Work order:
The material below holds a span beginning at the line with "12.3 | -0.79 |" and ending at the line with "-7.84 | -5.27 |". Quote that span exactly, both ends included, and only that span.

Excerpted data:
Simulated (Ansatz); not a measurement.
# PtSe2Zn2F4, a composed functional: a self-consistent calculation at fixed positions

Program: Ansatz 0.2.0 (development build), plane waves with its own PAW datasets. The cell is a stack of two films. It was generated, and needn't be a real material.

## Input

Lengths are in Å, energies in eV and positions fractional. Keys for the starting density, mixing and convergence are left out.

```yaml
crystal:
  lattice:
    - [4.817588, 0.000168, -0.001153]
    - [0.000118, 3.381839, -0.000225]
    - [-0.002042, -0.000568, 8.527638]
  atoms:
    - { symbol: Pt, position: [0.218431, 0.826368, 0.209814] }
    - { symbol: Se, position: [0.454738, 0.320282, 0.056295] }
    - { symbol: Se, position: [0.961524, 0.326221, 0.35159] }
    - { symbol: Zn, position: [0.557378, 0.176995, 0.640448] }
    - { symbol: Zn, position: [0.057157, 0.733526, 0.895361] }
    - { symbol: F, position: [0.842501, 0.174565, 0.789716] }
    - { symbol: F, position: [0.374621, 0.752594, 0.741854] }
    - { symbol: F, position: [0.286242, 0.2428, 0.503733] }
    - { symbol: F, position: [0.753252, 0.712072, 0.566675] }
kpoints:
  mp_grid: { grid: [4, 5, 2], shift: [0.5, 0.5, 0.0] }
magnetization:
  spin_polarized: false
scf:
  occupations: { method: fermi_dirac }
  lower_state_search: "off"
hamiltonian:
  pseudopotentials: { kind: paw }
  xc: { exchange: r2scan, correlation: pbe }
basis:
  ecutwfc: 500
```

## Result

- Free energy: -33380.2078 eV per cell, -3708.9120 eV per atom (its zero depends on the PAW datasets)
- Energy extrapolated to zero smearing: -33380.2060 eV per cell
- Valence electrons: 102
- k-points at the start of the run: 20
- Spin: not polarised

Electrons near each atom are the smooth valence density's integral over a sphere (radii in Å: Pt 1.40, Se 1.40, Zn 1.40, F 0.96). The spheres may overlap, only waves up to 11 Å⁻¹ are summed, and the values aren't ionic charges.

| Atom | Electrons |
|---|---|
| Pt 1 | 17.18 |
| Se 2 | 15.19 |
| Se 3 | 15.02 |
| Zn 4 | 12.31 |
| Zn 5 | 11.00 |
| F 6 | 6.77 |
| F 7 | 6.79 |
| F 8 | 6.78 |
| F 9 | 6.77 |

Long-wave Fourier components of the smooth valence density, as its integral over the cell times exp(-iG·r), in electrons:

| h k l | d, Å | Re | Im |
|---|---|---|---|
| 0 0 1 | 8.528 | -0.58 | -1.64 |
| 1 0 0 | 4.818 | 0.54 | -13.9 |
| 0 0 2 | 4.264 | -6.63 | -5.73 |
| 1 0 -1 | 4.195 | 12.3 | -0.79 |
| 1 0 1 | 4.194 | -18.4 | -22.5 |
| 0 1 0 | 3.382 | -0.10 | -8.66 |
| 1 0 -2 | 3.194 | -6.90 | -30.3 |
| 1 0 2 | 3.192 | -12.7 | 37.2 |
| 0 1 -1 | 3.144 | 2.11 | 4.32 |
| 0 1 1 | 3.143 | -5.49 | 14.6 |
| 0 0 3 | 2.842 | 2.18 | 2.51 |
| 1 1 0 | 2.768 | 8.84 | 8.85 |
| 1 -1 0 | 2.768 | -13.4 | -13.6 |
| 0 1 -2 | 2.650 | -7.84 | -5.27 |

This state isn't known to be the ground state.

Exercise answer:
| 1 0 -1 | 4.195 | 12.3 | -0.79 |
| 1 0 1 | 4.194 | -18.4 | -22.5 |
| 0 1 0 | 3.382 | -0.10 | -8.66 |
| 1 0 -2 | 3.194 | -6.90 | -30.3 |
| 1 0 2 | 3.192 | -12.7 | 37.2 |
| 0 1 -1 | 3.144 | 2.11 | 4.32 |
| 0 1 1 | 3.143 | -5.49 | 14.6 |
| 0 0 3 | 2.842 | 2.18 | 2.51 |
| 1 1 0 | 2.768 | 8.84 | 8.85 |
| 1 -1 0 | 2.768 | -13.4 | -13.6 |
| 0 1 -2 | 2.650 | -7.84 | -5.27 |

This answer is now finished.